▶ _ASSIGNED TASK_
Copy the entries out again in full.

Start of GIVEN ENTRIES

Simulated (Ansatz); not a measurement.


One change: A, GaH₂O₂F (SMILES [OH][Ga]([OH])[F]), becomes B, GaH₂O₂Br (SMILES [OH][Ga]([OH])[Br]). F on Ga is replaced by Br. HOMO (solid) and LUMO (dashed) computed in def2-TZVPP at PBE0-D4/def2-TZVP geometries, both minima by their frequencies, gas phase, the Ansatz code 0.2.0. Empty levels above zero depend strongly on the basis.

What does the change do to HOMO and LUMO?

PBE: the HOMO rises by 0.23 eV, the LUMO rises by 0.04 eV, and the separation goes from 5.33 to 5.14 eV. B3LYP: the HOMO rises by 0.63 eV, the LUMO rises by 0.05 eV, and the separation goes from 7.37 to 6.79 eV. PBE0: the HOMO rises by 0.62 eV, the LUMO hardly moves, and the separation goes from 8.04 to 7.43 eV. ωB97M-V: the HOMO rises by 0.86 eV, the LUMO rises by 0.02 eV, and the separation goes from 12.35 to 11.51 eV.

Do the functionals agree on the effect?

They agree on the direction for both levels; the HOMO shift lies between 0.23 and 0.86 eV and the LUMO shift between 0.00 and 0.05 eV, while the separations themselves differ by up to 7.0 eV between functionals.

End of GIVEN ENTRIES

▶ _EXERCISE RESPONSE_
Simulated (Ansatz); not a measurement.


One change: A, GaH₂O₂F (SMILES [OH][Ga]([OH])[F]), becomes B, GaH₂O₂Br (SMILES [OH][Ga]([OH])[Br]). F on Ga is replaced by Br. HOMO (solid) and LUMO (dashed) computed in def2-TZVPP at PBE0-D4/def2-TZVP geometries, both minima by their frequencies, gas phase, the Ansatz code 0.2.0. Empty levels above zero depend strongly on the basis.

What does the change do to HOMO and LUMO?

PBE: the HOMO rises by 0.23 eV, the LUMO rises by 0.04 eV, and the separation goes from 5.33 to 5.14 eV. B3LYP: the HOMO rises by 0.63 eV, the LUMO rises by 0.05 eV, and the separation goes from 7.37 to 6.79 eV. PBE0: the HOMO rises by 0.62 eV, the LUMO hardly moves, and the separation goes from 8.04 to 7.43 eV. ωB97M-V: the HOMO rises by 0.86 eV, the LUMO rises by 0.02 eV, and the separation goes from 12.35 to 11.51 eV.

Do the functionals agree on the effect?

They agree on the direction for both levels; the HOMO shift lies between 0.23 and 0.86 eV and the LUMO shift between 0.00 and 0.05 eV, while the separations themselves differ by up to 7.0 eV between functionals.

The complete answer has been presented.